*** DATA FOR REVIEW Section Begins ***

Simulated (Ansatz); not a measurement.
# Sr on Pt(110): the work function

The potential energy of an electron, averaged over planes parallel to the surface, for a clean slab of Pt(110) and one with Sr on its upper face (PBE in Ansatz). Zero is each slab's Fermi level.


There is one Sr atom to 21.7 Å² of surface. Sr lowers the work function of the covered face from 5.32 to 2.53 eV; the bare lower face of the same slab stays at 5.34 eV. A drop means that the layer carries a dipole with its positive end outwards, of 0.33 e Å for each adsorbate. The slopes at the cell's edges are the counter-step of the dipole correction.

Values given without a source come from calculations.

*** DATA FOR REVIEW Section Ends ***

→ EXERCISE
Could you restate word for word the lines above from the one containing "The potential energy" through the one containing "There is one", both included, and nothing else?

→ WRITTEN SOLUTION
The potential energy of an electron, averaged over planes parallel to the surface, for a clean slab of Pt(110) and one with Sr on its upper face (PBE in Ansatz). Zero is each slab's Fermi level.


There is one Sr atom to 21.7 Å² of surface. Sr lowers the work function of the covered face from 5.32 to 2.53 eV; the bare lower face of the same slab stays at 5.34 eV. A drop means that the layer carries a dipole with its positive end outwards, of 0.33 e Å for each adsorbate. The slopes at the cell's edges are the counter-step of the dipole correction.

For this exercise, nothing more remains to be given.